##############################

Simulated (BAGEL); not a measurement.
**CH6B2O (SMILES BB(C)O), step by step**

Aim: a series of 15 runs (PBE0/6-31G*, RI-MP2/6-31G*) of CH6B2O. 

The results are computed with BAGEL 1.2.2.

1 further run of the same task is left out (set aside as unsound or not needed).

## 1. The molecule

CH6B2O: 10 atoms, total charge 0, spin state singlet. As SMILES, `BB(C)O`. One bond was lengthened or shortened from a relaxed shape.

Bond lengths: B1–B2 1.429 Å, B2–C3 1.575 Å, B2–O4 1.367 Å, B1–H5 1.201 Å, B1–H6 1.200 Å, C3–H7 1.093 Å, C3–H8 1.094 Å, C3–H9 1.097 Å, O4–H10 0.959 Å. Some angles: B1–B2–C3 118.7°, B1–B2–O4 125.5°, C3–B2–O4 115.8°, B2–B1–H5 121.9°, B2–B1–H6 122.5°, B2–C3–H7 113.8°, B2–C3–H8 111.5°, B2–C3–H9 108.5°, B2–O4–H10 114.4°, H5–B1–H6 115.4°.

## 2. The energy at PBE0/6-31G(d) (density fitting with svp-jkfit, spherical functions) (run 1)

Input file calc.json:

##############################

▶ **REQUIREMENT**
Above are the records. Copy the lines beginning at the one that has "1 further run" and ending with the one that has "Bond lengths: B1–B2", unchanged.

▶ **SOLUTION**
1 further run of the same task is left out (set aside as unsound or not needed).

## 1. The molecule

CH6B2O: 10 atoms, total charge 0, spin state singlet. As SMILES, `BB(C)O`. One bond was lengthened or shortened from a relaxed shape.

Bond lengths: B1–B2 1.429 Å, B2–C3 1.575 Å, B2–O4 1.367 Å, B1–H5 1.201 Å, B1–H6 1.200 Å, C3–H7 1.093 Å, C3–H8 1.094 Å, C3–H9 1.097 Å, O4–H10 0.959 Å. Some angles: B1–B2–C3 118.7°, B1–B2–O4 125.5°, C3–B2–O4 115.8°, B2–B1–H5 121.9°, B2–B1–H6 122.5°, B2–C3–H7 113.8°, B2–C3–H8 111.5°, B2–C3–H9 108.5°, B2–O4–H10 114.4°, H5–B1–H6 115.4°.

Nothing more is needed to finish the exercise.